## Activity
Only the lines below from the one containing "The cell holds" to the one containing "The cell was" should be repeated, both included and unchanged.

## Dataset content

[Start of Attachment]

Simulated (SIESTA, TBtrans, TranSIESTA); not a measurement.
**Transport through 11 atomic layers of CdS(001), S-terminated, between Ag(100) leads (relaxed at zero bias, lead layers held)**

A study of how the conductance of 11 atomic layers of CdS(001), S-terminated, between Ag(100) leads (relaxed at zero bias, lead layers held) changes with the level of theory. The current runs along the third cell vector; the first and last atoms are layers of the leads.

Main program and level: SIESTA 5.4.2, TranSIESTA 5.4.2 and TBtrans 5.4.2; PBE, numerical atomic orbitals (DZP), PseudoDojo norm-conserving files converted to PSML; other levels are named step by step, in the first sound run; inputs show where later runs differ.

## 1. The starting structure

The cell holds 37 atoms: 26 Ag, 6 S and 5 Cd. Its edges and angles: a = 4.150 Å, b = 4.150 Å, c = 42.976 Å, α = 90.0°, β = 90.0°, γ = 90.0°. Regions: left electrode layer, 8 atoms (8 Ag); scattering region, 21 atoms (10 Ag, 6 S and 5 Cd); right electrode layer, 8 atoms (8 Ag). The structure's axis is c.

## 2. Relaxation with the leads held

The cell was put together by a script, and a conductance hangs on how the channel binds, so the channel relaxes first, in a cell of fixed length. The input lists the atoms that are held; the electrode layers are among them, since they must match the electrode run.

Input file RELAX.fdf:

[End of Attachment]

## Answer space
The cell holds 37 atoms: 26 Ag, 6 S and 5 Cd. Its edges and angles: a = 4.150 Å, b = 4.150 Å, c = 42.976 Å, α = 90.0°, β = 90.0°, γ = 90.0°. Regions: left electrode layer, 8 atoms (8 Ag); scattering region, 21 atoms (10 Ag, 6 S and 5 Cd); right electrode layer, 8 atoms (8 Ag). The structure's axis is c.

## 2. Relaxation with the leads held

The cell was put together by a script, and a conductance hangs on how the channel binds, so the channel relaxes first, in a cell of fixed length. The input lists the atoms that are held; the electrode layers are among them, since they must match the electrode run.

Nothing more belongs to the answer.